### Action item
Restate the entries below word for word, omitting nothing.

--- Dataset excerpts Enclosed Below ---

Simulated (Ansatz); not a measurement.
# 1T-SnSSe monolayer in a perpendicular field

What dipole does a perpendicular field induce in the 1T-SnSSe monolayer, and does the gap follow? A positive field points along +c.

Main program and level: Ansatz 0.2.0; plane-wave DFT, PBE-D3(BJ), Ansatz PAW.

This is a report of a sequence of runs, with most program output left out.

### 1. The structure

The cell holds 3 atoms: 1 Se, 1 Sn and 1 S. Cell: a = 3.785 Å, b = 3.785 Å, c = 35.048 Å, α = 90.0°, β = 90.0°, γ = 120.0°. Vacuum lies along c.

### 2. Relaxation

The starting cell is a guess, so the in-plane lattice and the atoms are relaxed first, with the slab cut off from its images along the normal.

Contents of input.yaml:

--- End of Enclosed Dataset excerpts ---

### Answer area
Simulated (Ansatz); not a measurement.
# 1T-SnSSe monolayer in a perpendicular field

What dipole does a perpendicular field induce in the 1T-SnSSe monolayer, and does the gap follow? A positive field points along +c.

Main program and level: Ansatz 0.2.0; plane-wave DFT, PBE-D3(BJ), Ansatz PAW.

This is a report of a sequence of runs, with most program output left out.

### 1. The structure

The cell holds 3 atoms: 1 Se, 1 Sn and 1 S. Cell: a = 3.785 Å, b = 3.785 Å, c = 35.048 Å, α = 90.0°, β = 90.0°, γ = 120.0°. Vacuum lies along c.

### 2. Relaxation

The starting cell is a guess, so the in-plane lattice and the atoms are relaxed first, with the slab cut off from its images along the normal.

Contents of input.yaml:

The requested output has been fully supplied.